• _Required action_: Please repeat only the stretch of records running from the first line through the line that contains "18 atoms, charge".

• _Extracted records_:
════════════════════

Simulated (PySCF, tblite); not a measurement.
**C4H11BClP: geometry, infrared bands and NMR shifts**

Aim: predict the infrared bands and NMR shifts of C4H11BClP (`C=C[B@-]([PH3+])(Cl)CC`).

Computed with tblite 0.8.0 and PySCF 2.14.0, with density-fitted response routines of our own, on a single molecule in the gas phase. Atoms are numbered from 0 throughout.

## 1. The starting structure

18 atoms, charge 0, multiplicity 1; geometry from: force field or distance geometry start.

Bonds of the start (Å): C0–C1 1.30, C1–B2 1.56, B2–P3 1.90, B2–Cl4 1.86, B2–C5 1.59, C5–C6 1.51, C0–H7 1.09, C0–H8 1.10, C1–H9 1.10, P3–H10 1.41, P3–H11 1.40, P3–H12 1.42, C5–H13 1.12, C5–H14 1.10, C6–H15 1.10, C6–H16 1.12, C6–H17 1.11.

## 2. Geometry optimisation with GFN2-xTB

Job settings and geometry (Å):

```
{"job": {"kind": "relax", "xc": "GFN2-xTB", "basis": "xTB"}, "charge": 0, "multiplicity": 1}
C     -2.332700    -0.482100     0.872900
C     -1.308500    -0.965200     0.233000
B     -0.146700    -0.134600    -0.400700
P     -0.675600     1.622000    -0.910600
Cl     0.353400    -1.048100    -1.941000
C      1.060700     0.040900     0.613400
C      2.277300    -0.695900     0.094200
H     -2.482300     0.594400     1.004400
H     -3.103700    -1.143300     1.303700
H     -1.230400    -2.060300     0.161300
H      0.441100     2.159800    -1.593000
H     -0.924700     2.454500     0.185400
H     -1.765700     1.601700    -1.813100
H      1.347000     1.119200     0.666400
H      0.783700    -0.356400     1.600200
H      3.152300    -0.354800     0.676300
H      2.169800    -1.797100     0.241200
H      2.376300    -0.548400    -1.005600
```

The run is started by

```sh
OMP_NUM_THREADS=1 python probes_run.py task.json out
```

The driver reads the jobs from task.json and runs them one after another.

════════════════════

• _Exercise answer_:
Simulated (PySCF, tblite); not a measurement.
**C4H11BClP: geometry, infrared bands and NMR shifts**

Aim: predict the infrared bands and NMR shifts of C4H11BClP (`C=C[B@-]([PH3+])(Cl)CC`).

Computed with tblite 0.8.0 and PySCF 2.14.0, with density-fitted response routines of our own, on a single molecule in the gas phase. Atoms are numbered from 0 throughout.

## 1. The starting structure

18 atoms, charge 0, multiplicity 1; geometry from: force field or distance geometry start.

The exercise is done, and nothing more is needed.